# Brief
Transcribe word for word the lines below from the line with "## (4) Single" through the line with "PBEsol on the", ends included.

# Material shown
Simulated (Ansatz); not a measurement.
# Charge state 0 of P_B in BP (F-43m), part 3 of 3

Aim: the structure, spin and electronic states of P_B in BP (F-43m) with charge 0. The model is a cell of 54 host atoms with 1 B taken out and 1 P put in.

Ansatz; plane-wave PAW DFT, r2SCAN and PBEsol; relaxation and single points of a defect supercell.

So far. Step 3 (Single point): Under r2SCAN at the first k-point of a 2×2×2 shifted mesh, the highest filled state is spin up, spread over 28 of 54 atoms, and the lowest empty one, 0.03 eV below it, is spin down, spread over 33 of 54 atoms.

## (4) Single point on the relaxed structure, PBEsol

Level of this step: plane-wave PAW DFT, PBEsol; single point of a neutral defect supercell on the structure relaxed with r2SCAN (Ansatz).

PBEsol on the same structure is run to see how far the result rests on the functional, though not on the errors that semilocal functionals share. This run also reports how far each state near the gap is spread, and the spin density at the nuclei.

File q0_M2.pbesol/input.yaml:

# Response box
## (4) Single point on the relaxed structure, PBEsol

Level of this step: plane-wave PAW DFT, PBEsol; single point of a neutral defect supercell on the structure relaxed with r2SCAN (Ansatz).

PBEsol on the same structure is run to see how far the result rests on the functional, though not on the errors that semilocal functionals share. This run also reports how far each state near the gap is spread, and the spin density at the nuclei.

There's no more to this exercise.